- Requirement -
Each line below must be transcribed with no word changed.

- Information provided -
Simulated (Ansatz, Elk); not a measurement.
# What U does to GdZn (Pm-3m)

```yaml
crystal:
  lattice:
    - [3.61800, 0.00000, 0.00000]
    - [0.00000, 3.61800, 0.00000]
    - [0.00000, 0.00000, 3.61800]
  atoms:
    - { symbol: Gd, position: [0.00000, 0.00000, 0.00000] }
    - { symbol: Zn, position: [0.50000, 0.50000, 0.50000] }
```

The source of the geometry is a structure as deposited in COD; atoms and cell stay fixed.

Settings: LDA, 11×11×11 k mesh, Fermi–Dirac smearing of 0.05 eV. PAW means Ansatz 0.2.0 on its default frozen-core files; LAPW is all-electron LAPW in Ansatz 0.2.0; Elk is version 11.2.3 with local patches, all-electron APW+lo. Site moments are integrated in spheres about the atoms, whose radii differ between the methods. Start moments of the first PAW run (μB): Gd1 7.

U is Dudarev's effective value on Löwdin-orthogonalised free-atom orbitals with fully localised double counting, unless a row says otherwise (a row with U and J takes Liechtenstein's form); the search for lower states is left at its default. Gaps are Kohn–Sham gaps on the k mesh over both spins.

- Exercise output -
Simulated (Ansatz, Elk); not a measurement.
# What U does to GdZn (Pm-3m)

```yaml
crystal:
  lattice:
    - [3.61800, 0.00000, 0.00000]
    - [0.00000, 3.61800, 0.00000]
    - [0.00000, 0.00000, 3.61800]
  atoms:
    - { symbol: Gd, position: [0.00000, 0.00000, 0.00000] }
    - { symbol: Zn, position: [0.50000, 0.50000, 0.50000] }
```

The source of the geometry is a structure as deposited in COD; atoms and cell stay fixed.

Settings: LDA, 11×11×11 k mesh, Fermi–Dirac smearing of 0.05 eV. PAW means Ansatz 0.2.0 on its default frozen-core files; LAPW is all-electron LAPW in Ansatz 0.2.0; Elk is version 11.2.3 with local patches, all-electron APW+lo. Site moments are integrated in spheres about the atoms, whose radii differ between the methods. Start moments of the first PAW run (μB): Gd1 7.

U is Dudarev's effective value on Löwdin-orthogonalised free-atom orbitals with fully localised double counting, unless a row says otherwise (a row with U and J takes Liechtenstein's form); the search for lower states is left at its default. Gaps are Kohn–Sham gaps on the k mesh over both spins.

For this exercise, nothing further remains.